> **Requirement**
With both ends included, repeat exactly the lines of the entries below from the one containing "Species: C₄H₁₀S₂ (charge" down to the one containing "Method: PySCF 2.14.0, UKS", and no others.

------------------------------------------------------------------------
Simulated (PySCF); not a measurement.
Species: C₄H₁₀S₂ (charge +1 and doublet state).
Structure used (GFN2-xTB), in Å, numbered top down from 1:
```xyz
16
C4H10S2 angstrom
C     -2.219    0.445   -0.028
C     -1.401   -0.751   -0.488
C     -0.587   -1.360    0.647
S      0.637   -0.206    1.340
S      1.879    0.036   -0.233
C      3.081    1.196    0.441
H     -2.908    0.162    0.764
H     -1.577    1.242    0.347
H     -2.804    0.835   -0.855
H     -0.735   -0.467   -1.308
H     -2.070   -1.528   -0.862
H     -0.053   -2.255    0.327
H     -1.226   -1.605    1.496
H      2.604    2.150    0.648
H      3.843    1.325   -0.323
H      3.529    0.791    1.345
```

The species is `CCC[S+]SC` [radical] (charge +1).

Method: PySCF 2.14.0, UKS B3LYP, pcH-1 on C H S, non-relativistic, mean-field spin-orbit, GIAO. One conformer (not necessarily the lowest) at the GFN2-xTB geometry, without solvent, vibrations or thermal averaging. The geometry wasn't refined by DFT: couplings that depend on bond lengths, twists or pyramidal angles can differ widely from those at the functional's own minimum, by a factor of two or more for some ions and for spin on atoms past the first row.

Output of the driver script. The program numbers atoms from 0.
------------------------------------------------------------------------

> **Response area**
Species: C₄H₁₀S₂ (charge +1 and doublet state).
Structure used (GFN2-xTB), in Å, numbered top down from 1:
```xyz
16
C4H10S2 angstrom
C     -2.219    0.445   -0.028
C     -1.401   -0.751   -0.488
C     -0.587   -1.360    0.647
S      0.637   -0.206    1.340
S      1.879    0.036   -0.233
C      3.081    1.196    0.441
H     -2.908    0.162    0.764
H     -1.577    1.242    0.347
H     -2.804    0.835   -0.855
H     -0.735   -0.467   -1.308
H     -2.070   -1.528   -0.862
H     -0.053   -2.255    0.327
H     -1.226   -1.605    1.496
H      2.604    2.150    0.648
H      3.843    1.325   -0.323
H      3.529    0.791    1.345
```

The species is `CCC[S+]SC` [radical] (charge +1).

Method: PySCF 2.14.0, UKS B3LYP, pcH-1 on C H S, non-relativistic, mean-field spin-orbit, GIAO. One conformer (not necessarily the lowest) at the GFN2-xTB geometry, without solvent, vibrations or thermal averaging. The geometry wasn't refined by DFT: couplings that depend on bond lengths, twists or pyramidal angles can differ widely from those at the functional's own minimum, by a factor of two or more for some ions and for spin on atoms past the first row.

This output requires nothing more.